▶ **RECORDS SHOWN**
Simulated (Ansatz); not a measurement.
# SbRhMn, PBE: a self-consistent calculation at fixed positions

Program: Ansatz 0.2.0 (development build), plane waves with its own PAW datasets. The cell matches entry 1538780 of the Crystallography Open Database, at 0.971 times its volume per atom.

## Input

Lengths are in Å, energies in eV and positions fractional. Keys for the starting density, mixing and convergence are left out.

▶ **WORK TASK**
The answer is every entry, repeated word for word.

▶ **EXERCISE RESPONSE**
Simulated (Ansatz); not a measurement.
# SbRhMn, PBE: a self-consistent calculation at fixed positions

Program: Ansatz 0.2.0 (development build), plane waves with its own PAW datasets. The cell matches entry 1538780 of the Crystallography Open Database, at 0.971 times its volume per atom.

## Input

Lengths are in Å, energies in eV and positions fractional. Keys for the starting density, mixing and convergence are left out.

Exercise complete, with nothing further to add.